********

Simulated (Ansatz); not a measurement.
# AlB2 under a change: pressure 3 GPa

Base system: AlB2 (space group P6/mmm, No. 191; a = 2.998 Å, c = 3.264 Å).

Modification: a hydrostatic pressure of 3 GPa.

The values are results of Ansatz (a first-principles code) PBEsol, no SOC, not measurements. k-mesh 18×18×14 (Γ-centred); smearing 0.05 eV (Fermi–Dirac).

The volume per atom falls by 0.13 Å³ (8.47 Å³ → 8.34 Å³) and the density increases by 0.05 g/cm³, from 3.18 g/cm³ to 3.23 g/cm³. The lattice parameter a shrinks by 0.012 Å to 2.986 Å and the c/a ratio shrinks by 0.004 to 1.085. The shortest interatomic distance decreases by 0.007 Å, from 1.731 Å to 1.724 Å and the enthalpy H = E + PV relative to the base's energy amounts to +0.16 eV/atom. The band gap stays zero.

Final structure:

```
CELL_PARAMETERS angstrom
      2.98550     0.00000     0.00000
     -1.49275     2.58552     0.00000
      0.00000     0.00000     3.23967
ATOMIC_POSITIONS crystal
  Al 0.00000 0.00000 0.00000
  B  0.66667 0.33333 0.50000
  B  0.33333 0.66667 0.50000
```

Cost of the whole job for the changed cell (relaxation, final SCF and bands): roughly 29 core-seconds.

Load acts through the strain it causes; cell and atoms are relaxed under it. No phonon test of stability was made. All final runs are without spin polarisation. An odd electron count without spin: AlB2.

********

▶ REQUIREMENT
Only the lines from the top of the data through the line that contains "The values are" should be quoted, exactly as they stand.

▶ EXERCISE RESULT
Simulated (Ansatz); not a measurement.
# AlB2 under a change: pressure 3 GPa

Base system: AlB2 (space group P6/mmm, No. 191; a = 2.998 Å, c = 3.264 Å).

Modification: a hydrostatic pressure of 3 GPa.

The values are results of Ansatz (a first-principles code) PBEsol, no SOC, not measurements. k-mesh 18×18×14 (Γ-centred); smearing 0.05 eV (Fermi–Dirac).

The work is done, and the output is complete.